» **Work item**
Find the line containing "Q: Get each" in the records below. Copy exactly that line and each one after it, ending at the line containing "A: ln(V/V0) = 0.0000, -0.0181, -0.0498;", and nothing more.

[Excerpted records]

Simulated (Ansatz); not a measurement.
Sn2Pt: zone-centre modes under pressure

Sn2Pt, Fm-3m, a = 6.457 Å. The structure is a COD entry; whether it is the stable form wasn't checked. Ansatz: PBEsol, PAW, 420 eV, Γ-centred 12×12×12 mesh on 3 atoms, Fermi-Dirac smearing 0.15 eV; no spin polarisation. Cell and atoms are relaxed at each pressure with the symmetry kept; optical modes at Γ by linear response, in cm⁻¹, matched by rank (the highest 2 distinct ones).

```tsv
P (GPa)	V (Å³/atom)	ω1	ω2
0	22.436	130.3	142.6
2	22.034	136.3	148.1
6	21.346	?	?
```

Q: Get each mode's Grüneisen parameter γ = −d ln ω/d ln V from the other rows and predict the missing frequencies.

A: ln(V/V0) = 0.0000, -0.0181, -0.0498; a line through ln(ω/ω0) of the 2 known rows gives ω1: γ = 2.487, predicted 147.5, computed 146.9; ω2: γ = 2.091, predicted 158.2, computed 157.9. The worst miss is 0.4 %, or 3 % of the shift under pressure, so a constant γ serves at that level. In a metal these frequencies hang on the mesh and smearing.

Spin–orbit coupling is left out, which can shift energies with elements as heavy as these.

[/Excerpted records]

» **Answer space**
Q: Get each mode's Grüneisen parameter γ = −d ln ω/d ln V from the other rows and predict the missing frequencies.

A: ln(V/V0) = 0.0000, -0.0181, -0.0498; a line through ln(ω/ω0) of the 2 known rows gives ω1: γ = 2.487, predicted 147.5, computed 146.9; ω2: γ = 2.091, predicted 158.2, computed 157.9. The worst miss is 0.4 %, or 3 % of the shift under pressure, so a constant γ serves at that level. In a metal these frequencies hang on the mesh and smearing.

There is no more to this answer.